- GIVEN ENTRIES -

•••

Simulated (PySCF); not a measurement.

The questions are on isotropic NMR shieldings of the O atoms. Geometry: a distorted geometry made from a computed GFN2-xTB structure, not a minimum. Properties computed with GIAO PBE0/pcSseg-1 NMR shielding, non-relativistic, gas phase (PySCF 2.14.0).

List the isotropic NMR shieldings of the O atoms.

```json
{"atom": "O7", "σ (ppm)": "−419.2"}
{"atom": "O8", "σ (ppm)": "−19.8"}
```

•••

- ASSIGNED TASK -
Every entry must be output again, exactly as written above.

- EXERCISE RESULT -
Simulated (PySCF); not a measurement.

The questions are on isotropic NMR shieldings of the O atoms. Geometry: a distorted geometry made from a computed GFN2-xTB structure, not a minimum. Properties computed with GIAO PBE0/pcSseg-1 NMR shielding, non-relativistic, gas phase (PySCF 2.14.0).

List the isotropic NMR shieldings of the O atoms.

```json
{"atom": "O7", "σ (ppm)": "−419.2"}
{"atom": "O8", "σ (ppm)": "−19.8"}
```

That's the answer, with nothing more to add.